- **ACTION ITEM**
The full data, repeated exactly, is the only answer needed.

RECORDS SHOWN below:

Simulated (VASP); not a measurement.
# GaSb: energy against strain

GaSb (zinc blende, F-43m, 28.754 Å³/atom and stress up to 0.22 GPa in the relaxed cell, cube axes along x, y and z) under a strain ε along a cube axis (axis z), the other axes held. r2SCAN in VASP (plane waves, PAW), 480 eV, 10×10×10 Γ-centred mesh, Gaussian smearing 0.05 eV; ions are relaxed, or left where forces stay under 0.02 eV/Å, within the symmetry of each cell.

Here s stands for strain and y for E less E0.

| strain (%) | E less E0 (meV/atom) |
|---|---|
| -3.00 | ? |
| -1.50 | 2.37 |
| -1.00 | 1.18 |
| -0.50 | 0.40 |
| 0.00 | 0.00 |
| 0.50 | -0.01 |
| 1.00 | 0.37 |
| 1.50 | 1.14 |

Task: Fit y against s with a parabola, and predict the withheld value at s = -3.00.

End of RECORDS SHOWN.

- **WRITTEN REPLY**
Simulated (VASP); not a measurement.
# GaSb: energy against strain

GaSb (zinc blende, F-43m, 28.754 Å³/atom and stress up to 0.22 GPa in the relaxed cell, cube axes along x, y and z) under a strain ε along a cube axis (axis z), the other axes held. r2SCAN in VASP (plane waves, PAW), 480 eV, 10×10×10 Γ-centred mesh, Gaussian smearing 0.05 eV; ions are relaxed, or left where forces stay under 0.02 eV/Å, within the symmetry of each cell.

Here s stands for strain and y for E less E0.

| strain (%) | E less E0 (meV/atom) |
|---|---|
| -3.00 | ? |
| -1.50 | 2.37 |
| -1.00 | 1.18 |
| -0.50 | 0.40 |
| 0.00 | 0.00 |
| 0.50 | -0.01 |
| 1.00 | 0.37 |
| 1.50 | 1.14 |

Task: Fit y against s with a parabola, and predict the withheld value at s = -3.00.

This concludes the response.